ASSIGNMENT → The whole listing is to be restated, character for character.

--- STUDY MATERIAL Enclosed Below ---
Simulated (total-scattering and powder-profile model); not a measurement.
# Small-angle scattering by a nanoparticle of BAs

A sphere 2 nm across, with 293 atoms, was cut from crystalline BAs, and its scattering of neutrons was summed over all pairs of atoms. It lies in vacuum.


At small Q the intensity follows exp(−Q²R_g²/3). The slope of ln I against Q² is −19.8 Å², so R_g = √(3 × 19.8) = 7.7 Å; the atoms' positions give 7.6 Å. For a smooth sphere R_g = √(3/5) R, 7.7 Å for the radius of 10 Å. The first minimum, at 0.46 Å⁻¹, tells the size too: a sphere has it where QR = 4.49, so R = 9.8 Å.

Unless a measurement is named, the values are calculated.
--- End of Enclosed STUDY MATERIAL ---

WRITTEN REPLY →
Simulated (total-scattering and powder-profile model); not a measurement.
# Small-angle scattering by a nanoparticle of BAs

A sphere 2 nm across, with 293 atoms, was cut from crystalline BAs, and its scattering of neutrons was summed over all pairs of atoms. It lies in vacuum.


At small Q the intensity follows exp(−Q²R_g²/3). The slope of ln I against Q² is −19.8 Å², so R_g = √(3 × 19.8) = 7.7 Å; the atoms' positions give 7.6 Å. For a smooth sphere R_g = √(3/5) R, 7.7 Å for the radius of 10 Å. The first minimum, at 0.46 Å⁻¹, tells the size too: a sphere has it where QR = 4.49, so R = 9.8 Å.

Unless a measurement is named, the values are calculated.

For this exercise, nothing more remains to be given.